Repeat exactly, please, the opening lines of the data below, through and including the line where "The dipole of" sits.

━━━━━━━━━━━━━━━━━━━━━━━━━━━━━━

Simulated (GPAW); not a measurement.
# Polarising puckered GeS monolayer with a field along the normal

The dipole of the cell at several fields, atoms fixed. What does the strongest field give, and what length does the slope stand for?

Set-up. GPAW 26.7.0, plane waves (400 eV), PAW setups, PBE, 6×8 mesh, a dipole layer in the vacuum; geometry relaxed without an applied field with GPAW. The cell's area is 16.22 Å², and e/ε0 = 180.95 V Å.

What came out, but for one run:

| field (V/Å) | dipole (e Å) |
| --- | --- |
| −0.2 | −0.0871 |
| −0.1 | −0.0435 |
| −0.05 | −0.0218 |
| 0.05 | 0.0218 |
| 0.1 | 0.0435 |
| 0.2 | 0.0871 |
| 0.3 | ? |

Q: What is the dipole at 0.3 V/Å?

━━━━━━━━━━━━━━━━━━━━━━━━━━━━━━

• **RESULT**:
Simulated (GPAW); not a measurement.
# Polarising puckered GeS monolayer with a field along the normal

The dipole of the cell at several fields, atoms fixed. What does the strongest field give, and what length does the slope stand for?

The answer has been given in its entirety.